────────────────────
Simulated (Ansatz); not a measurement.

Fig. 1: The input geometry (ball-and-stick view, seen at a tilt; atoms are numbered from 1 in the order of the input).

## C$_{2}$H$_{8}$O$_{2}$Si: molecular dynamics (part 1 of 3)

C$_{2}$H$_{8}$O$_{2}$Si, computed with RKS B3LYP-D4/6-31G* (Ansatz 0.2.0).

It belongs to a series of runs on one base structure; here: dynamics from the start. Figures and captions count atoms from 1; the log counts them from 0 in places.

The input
────────────────────

**WORK REQUEST**
The whole listing above is to be output exactly.

**PROBLEM SOLUTION**
Simulated (Ansatz); not a measurement.

Fig. 1: The input geometry (ball-and-stick view, seen at a tilt; atoms are numbered from 1 in the order of the input).

## C$_{2}$H$_{8}$O$_{2}$Si: molecular dynamics (part 1 of 3)

C$_{2}$H$_{8}$O$_{2}$Si, computed with RKS B3LYP-D4/6-31G* (Ansatz 0.2.0).

It belongs to a series of runs on one base structure; here: dynamics from the start. Figures and captions count atoms from 1; the log counts them from 0 in places.

The input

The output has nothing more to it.